- Requirement:
Once the line containing "0.71 | -2.66 |" is found in the entries below, reproduce it and every line after it, stopping at and including the line containing "0.73 | -2.70 |"; reproduce nothing else, and keep each line exact.

- - - -

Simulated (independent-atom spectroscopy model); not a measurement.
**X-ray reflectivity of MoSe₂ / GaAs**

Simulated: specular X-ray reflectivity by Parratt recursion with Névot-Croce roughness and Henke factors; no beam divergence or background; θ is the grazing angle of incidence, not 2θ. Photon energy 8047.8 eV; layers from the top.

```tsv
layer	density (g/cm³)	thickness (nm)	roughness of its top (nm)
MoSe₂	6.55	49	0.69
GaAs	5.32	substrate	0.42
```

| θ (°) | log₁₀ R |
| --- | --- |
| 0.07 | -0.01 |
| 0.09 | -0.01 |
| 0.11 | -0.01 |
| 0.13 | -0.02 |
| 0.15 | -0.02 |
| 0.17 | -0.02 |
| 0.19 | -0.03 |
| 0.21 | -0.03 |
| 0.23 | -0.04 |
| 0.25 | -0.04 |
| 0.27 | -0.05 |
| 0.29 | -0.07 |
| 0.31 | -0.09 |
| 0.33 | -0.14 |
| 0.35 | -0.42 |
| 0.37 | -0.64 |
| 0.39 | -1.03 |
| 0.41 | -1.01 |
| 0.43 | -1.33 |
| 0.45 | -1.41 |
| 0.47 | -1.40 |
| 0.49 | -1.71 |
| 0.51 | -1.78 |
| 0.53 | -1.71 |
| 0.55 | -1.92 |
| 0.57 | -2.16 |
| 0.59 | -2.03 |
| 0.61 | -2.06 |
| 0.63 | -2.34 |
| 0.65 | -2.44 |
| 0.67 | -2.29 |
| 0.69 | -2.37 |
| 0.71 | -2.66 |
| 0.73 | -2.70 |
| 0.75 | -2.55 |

- - - -

- Task answer:
| 0.71 | -2.66 |
| 0.73 | -2.70 |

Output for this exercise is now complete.